** WORK TASK **
Print nothing except the lines of the listing below from the line with "State A: Mn3" to the line with "Result: State B", each exactly as written, both ends included.

=== Begin Enclosure ===

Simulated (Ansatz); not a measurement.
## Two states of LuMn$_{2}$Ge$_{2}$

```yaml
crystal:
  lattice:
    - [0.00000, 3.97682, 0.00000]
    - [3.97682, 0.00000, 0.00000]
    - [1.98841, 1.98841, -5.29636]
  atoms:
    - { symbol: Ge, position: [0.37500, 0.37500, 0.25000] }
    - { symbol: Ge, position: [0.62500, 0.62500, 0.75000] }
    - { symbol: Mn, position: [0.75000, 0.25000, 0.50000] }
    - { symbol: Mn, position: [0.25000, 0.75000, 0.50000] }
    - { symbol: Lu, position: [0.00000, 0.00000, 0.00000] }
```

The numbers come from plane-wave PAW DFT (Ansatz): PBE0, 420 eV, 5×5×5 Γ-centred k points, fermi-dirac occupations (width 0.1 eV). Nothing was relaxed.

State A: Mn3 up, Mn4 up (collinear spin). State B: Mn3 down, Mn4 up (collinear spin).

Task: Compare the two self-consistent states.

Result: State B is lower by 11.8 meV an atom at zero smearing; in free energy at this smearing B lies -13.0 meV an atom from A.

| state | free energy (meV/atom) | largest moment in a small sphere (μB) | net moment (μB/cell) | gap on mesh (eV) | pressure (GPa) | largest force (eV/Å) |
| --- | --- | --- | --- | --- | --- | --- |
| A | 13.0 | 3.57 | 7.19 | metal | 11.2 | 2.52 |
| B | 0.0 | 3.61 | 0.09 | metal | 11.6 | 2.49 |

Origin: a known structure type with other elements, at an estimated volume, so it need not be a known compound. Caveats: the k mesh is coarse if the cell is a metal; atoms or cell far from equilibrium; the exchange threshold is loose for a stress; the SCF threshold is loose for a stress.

=== End Enclosure ===

** ANSWER BOX **
State A: Mn3 up, Mn4 up (collinear spin). State B: Mn3 down, Mn4 up (collinear spin).

Task: Compare the two self-consistent states.

Result: State B is lower by 11.8 meV an atom at zero smearing; in free energy at this smearing B lies -13.0 meV an atom from A.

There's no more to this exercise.